=== Section Start ===

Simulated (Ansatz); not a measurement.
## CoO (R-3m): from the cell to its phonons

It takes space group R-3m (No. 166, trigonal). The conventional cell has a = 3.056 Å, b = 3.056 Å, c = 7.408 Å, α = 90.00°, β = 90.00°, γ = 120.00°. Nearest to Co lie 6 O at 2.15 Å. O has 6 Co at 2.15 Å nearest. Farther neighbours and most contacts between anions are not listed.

=== Section End ===

» Work item:
Line by line, set down the material exactly as given.

» Written response:
Simulated (Ansatz); not a measurement.
## CoO (R-3m): from the cell to its phonons

It takes space group R-3m (No. 166, trigonal). The conventional cell has a = 3.056 Å, b = 3.056 Å, c = 7.408 Å, α = 90.00°, β = 90.00°, γ = 120.00°. Nearest to Co lie 6 O at 2.15 Å. O has 6 Co at 2.15 Å nearest. Farther neighbours and most contacts between anions are not listed.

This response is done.